—————
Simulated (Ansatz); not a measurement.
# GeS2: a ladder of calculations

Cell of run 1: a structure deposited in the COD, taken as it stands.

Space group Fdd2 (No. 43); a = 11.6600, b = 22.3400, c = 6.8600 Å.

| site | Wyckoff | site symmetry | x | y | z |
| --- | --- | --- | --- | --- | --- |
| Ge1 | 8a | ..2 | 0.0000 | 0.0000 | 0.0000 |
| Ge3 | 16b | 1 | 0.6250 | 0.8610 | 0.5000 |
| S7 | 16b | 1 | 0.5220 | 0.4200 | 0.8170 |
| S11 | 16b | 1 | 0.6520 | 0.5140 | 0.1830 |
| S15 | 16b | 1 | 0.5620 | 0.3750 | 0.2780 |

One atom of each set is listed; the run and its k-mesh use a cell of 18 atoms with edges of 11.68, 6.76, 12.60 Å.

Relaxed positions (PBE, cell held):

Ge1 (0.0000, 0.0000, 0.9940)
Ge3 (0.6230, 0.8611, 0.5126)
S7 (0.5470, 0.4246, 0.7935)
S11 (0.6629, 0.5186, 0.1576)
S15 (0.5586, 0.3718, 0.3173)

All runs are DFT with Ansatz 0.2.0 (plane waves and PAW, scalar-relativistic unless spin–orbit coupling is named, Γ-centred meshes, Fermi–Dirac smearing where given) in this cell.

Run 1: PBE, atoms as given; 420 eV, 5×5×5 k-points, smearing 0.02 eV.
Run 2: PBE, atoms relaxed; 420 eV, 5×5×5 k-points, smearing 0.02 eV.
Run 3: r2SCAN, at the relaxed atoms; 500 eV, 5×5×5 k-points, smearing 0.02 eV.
—————

» Assigned task
Your answer should be exactly the lines of the data above, from the first through the line containing "Run 2: PBE, atoms".

» Response
Simulated (Ansatz); not a measurement.
# GeS2: a ladder of calculations

Cell of run 1: a structure deposited in the COD, taken as it stands.

Space group Fdd2 (No. 43); a = 11.6600, b = 22.3400, c = 6.8600 Å.

| site | Wyckoff | site symmetry | x | y | z |
| --- | --- | --- | --- | --- | --- |
| Ge1 | 8a | ..2 | 0.0000 | 0.0000 | 0.0000 |
| Ge3 | 16b | 1 | 0.6250 | 0.8610 | 0.5000 |
| S7 | 16b | 1 | 0.5220 | 0.4200 | 0.8170 |
| S11 | 16b | 1 | 0.6520 | 0.5140 | 0.1830 |
| S15 | 16b | 1 | 0.5620 | 0.3750 | 0.2780 |

One atom of each set is listed; the run and its k-mesh use a cell of 18 atoms with edges of 11.68, 6.76, 12.60 Å.

Relaxed positions (PBE, cell held):

Ge1 (0.0000, 0.0000, 0.9940)
Ge3 (0.6230, 0.8611, 0.5126)
S7 (0.5470, 0.4246, 0.7935)
S11 (0.6629, 0.5186, 0.1576)
S15 (0.5586, 0.3718, 0.3173)

All runs are DFT with Ansatz 0.2.0 (plane waves and PAW, scalar-relativistic unless spin–orbit coupling is named, Γ-centred meshes, Fermi–Dirac smearing where given) in this cell.

Run 1: PBE, atoms as given; 420 eV, 5×5×5 k-points, smearing 0.02 eV.
Run 2: PBE, atoms relaxed; 420 eV, 5×5×5 k-points, smearing 0.02 eV.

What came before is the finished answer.